**Extracted data**
——————

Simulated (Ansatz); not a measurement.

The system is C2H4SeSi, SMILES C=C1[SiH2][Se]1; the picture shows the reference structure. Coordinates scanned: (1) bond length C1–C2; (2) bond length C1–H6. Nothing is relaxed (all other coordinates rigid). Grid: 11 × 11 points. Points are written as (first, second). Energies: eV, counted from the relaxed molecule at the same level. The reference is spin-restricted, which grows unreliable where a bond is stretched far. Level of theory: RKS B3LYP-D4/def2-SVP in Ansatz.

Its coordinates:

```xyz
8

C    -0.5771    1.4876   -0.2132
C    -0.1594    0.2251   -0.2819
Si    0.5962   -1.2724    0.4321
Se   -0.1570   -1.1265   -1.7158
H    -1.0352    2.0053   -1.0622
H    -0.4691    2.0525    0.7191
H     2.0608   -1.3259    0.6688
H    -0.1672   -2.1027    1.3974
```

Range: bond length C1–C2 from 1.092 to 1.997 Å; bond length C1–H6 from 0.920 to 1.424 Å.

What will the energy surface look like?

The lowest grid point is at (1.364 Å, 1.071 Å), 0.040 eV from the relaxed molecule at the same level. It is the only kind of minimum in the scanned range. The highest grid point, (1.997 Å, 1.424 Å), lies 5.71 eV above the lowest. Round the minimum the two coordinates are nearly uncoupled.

——————

The line with "What will the energy surface look like?" marks the end; reproduce exactly every line from the start of the entries up to it, that line included.

Simulated (Ansatz); not a measurement.

The system is C2H4SeSi, SMILES C=C1[SiH2][Se]1; the picture shows the reference structure. Coordinates scanned: (1) bond length C1–C2; (2) bond length C1–H6. Nothing is relaxed (all other coordinates rigid). Grid: 11 × 11 points. Points are written as (first, second). Energies: eV, counted from the relaxed molecule at the same level. The reference is spin-restricted, which grows unreliable where a bond is stretched far. Level of theory: RKS B3LYP-D4/def2-SVP in Ansatz.

Its coordinates:

```xyz
8

C    -0.5771    1.4876   -0.2132
C    -0.1594    0.2251   -0.2819
Si    0.5962   -1.2724    0.4321
Se   -0.1570   -1.1265   -1.7158
H    -1.0352    2.0053   -1.0622
H    -0.4691    2.0525    0.7191
H     2.0608   -1.3259    0.6688
H    -0.1672   -2.1027    1.3974
```

Range: bond length C1–C2 from 1.092 to 1.997 Å; bond length C1–H6 from 0.920 to 1.424 Å.

What will the energy surface look like?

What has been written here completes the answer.